Write out the records below once more, exactly and completely.

━━━ EXCERPTED RECORDS ━━━
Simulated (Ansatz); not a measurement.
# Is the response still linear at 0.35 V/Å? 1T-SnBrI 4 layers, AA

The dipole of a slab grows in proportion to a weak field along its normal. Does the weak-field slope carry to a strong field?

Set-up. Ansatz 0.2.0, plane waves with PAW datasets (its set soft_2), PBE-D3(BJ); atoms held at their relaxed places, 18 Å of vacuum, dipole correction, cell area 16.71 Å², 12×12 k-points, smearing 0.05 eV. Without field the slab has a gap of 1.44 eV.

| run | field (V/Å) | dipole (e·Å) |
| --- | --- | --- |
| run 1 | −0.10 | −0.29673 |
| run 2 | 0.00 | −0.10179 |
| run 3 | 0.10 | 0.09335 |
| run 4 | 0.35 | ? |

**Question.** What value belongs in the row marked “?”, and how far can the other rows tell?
━━━

#### [EXERCISE SOLUTION]
Simulated (Ansatz); not a measurement.
# Is the response still linear at 0.35 V/Å? 1T-SnBrI 4 layers, AA

The dipole of a slab grows in proportion to a weak field along its normal. Does the weak-field slope carry to a strong field?

Set-up. Ansatz 0.2.0, plane waves with PAW datasets (its set soft_2), PBE-D3(BJ); atoms held at their relaxed places, 18 Å of vacuum, dipole correction, cell area 16.71 Å², 12×12 k-points, smearing 0.05 eV. Without field the slab has a gap of 1.44 eV.

| run | field (V/Å) | dipole (e·Å) |
| --- | --- | --- |
| run 1 | −0.10 | −0.29673 |
| run 2 | 0.00 | −0.10179 |
| run 3 | 0.10 | 0.09335 |
| run 4 | 0.35 | ? |

**Question.** What value belongs in the row marked “?”, and how far can the other rows tell?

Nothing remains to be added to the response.